» **ENTRIES PROVIDED**:
—————
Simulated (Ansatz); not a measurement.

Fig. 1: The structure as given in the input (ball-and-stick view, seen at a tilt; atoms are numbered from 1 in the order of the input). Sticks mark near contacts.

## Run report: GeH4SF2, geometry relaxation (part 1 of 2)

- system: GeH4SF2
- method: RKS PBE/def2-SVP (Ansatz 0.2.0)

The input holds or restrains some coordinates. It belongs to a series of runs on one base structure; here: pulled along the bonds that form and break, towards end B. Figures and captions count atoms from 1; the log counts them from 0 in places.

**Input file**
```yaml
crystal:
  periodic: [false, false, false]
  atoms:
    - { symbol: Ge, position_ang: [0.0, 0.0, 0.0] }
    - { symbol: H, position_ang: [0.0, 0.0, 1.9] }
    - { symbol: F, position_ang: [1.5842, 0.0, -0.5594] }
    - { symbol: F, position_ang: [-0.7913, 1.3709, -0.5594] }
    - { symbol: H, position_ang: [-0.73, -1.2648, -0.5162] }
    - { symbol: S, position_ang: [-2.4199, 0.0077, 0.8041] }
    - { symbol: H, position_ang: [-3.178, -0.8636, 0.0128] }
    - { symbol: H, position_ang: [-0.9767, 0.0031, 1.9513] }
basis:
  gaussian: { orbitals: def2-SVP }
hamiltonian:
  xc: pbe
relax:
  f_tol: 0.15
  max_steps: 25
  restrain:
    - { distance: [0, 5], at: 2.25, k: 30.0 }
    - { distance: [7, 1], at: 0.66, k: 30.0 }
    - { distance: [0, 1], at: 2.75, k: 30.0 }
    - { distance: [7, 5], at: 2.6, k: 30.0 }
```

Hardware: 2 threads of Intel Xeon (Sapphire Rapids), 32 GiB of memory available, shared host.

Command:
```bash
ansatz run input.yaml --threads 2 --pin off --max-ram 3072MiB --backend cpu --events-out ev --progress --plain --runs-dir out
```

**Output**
—————

» **WORK ITEM**: The expected output is the exact run of lines from the start of the entries through the line with "- method: RKS PBE/def2-SVP (Ansatz 0.2.0)", inclusive.

» **ANSWER SECTION**:
Simulated (Ansatz); not a measurement.

Fig. 1: The structure as given in the input (ball-and-stick view, seen at a tilt; atoms are numbered from 1 in the order of the input). Sticks mark near contacts.

## Run report: GeH4SF2, geometry relaxation (part 1 of 2)

- system: GeH4SF2
- method: RKS PBE/def2-SVP (Ansatz 0.2.0)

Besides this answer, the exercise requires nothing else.